★ ★ ★ ★

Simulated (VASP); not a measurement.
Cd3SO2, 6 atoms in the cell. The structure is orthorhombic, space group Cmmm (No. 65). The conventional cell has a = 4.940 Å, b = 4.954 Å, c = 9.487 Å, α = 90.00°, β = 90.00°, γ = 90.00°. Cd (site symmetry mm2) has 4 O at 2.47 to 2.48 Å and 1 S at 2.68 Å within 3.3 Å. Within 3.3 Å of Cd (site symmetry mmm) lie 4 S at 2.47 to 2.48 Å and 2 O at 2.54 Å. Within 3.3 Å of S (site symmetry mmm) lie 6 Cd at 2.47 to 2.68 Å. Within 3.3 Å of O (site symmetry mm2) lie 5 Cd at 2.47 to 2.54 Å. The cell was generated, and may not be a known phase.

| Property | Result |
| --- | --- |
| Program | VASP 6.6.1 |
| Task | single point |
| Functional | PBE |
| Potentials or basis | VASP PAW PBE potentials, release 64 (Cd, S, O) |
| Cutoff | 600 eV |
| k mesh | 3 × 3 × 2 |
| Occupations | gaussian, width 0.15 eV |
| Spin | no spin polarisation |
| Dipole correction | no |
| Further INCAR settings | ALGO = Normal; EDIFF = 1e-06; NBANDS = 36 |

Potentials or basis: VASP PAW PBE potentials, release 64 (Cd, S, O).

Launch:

★ ★ ★ ★

Work instruction: Which lines run from the one holding "64 (Cd, S, O) |" through the one holding "correction | no |" in the records above? Repeat them exactly, both included, and nothing more.

Task result:
| Potentials or basis | VASP PAW PBE potentials, release 64 (Cd, S, O) |
| Cutoff | 600 eV |
| k mesh | 3 × 3 × 2 |
| Occupations | gaussian, width 0.15 eV |
| Spin | no spin polarisation |
| Dipole correction | no |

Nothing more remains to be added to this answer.